ASSIGNED TASK » Retype each line of the listing below, from the first through the one holding "Solution. Goethite -1.33;", with no other lines.

....

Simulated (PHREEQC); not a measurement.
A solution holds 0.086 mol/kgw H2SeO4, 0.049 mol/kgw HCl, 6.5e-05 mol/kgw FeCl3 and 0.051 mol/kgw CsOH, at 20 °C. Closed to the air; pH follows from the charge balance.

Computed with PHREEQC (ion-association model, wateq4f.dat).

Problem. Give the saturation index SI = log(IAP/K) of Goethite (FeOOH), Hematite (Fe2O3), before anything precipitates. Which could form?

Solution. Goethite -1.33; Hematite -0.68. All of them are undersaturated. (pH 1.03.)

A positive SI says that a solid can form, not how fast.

....

EXERCISE RESULT »
Simulated (PHREEQC); not a measurement.
A solution holds 0.086 mol/kgw H2SeO4, 0.049 mol/kgw HCl, 6.5e-05 mol/kgw FeCl3 and 0.051 mol/kgw CsOH, at 20 °C. Closed to the air; pH follows from the charge balance.

Computed with PHREEQC (ion-association model, wateq4f.dat).

Problem. Give the saturation index SI = log(IAP/K) of Goethite (FeOOH), Hematite (Fe2O3), before anything precipitates. Which could form?

Solution. Goethite -1.33; Hematite -0.68. All of them are undersaturated. (pH 1.03.)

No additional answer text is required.